▶ [ASSIGNMENT]: Each line of the material below should be retyped precisely as it appears.

- Opening Delimiter -

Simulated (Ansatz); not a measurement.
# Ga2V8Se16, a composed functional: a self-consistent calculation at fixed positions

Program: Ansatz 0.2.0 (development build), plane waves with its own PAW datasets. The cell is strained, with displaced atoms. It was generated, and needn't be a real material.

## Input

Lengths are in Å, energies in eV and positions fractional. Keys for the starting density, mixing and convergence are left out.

- Closing Delimiter -

▶ [RESULT]:
Simulated (Ansatz); not a measurement.
# Ga2V8Se16, a composed functional: a self-consistent calculation at fixed positions

Program: Ansatz 0.2.0 (development build), plane waves with its own PAW datasets. The cell is strained, with displaced atoms. It was generated, and needn't be a real material.

## Input

Lengths are in Å, energies in eV and positions fractional. Keys for the starting density, mixing and convergence are left out.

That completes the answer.